*Given records*:
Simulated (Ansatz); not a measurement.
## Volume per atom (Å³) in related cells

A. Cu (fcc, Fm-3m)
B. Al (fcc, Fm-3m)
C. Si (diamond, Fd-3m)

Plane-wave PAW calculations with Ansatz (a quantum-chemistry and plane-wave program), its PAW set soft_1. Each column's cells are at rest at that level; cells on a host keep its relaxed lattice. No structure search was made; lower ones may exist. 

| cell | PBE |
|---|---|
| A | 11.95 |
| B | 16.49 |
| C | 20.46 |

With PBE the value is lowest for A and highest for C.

*Required action*:
Print the records above exactly as they appear.

*Your solution*:
Simulated (Ansatz); not a measurement.
## Volume per atom (Å³) in related cells

A. Cu (fcc, Fm-3m)
B. Al (fcc, Fm-3m)
C. Si (diamond, Fd-3m)

Plane-wave PAW calculations with Ansatz (a quantum-chemistry and plane-wave program), its PAW set soft_1. Each column's cells are at rest at that level; cells on a host keep its relaxed lattice. No structure search was made; lower ones may exist. 

| cell | PBE |
|---|---|
| A | 11.95 |
| B | 16.49 |
| C | 20.46 |

With PBE the value is lowest for A and highest for C.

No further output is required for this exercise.